■ Assignment
Each line of the material, from the first through the one containing "The mesh stays", is to be written out exactly.

━━━ Source material ━━━

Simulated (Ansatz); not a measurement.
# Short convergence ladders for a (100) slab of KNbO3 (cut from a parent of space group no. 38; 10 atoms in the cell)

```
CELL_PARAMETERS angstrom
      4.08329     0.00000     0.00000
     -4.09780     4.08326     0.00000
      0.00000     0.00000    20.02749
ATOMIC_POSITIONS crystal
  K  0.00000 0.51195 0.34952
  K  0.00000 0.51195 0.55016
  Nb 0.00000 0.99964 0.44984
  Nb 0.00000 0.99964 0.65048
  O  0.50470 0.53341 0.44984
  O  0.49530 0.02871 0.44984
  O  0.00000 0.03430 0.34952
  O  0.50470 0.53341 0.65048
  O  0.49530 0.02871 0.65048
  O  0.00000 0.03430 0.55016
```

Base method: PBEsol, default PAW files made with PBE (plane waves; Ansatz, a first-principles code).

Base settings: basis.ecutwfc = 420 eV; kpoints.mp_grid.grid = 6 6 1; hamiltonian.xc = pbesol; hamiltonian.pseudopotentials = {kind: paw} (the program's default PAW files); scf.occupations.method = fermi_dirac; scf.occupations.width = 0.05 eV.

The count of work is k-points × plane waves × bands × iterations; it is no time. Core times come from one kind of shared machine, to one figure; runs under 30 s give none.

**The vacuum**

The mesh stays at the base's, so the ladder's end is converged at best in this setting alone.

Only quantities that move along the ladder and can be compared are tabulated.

━━━

■ Your response
Simulated (Ansatz); not a measurement.
# Short convergence ladders for a (100) slab of KNbO3 (cut from a parent of space group no. 38; 10 atoms in the cell)

```
CELL_PARAMETERS angstrom
      4.08329     0.00000     0.00000
     -4.09780     4.08326     0.00000
      0.00000     0.00000    20.02749
ATOMIC_POSITIONS crystal
  K  0.00000 0.51195 0.34952
  K  0.00000 0.51195 0.55016
  Nb 0.00000 0.99964 0.44984
  Nb 0.00000 0.99964 0.65048
  O  0.50470 0.53341 0.44984
  O  0.49530 0.02871 0.44984
  O  0.00000 0.03430 0.34952
  O  0.50470 0.53341 0.65048
  O  0.49530 0.02871 0.65048
  O  0.00000 0.03430 0.55016
```

Base method: PBEsol, default PAW files made with PBE (plane waves; Ansatz, a first-principles code).

Base settings: basis.ecutwfc = 420 eV; kpoints.mp_grid.grid = 6 6 1; hamiltonian.xc = pbesol; hamiltonian.pseudopotentials = {kind: paw} (the program's default PAW files); scf.occupations.method = fermi_dirac; scf.occupations.width = 0.05 eV.

The count of work is k-points × plane waves × bands × iterations; it is no time. Core times come from one kind of shared machine, to one figure; runs under 30 s give none.

**The vacuum**

The mesh stays at the base's, so the ladder's end is converged at best in this setting alone.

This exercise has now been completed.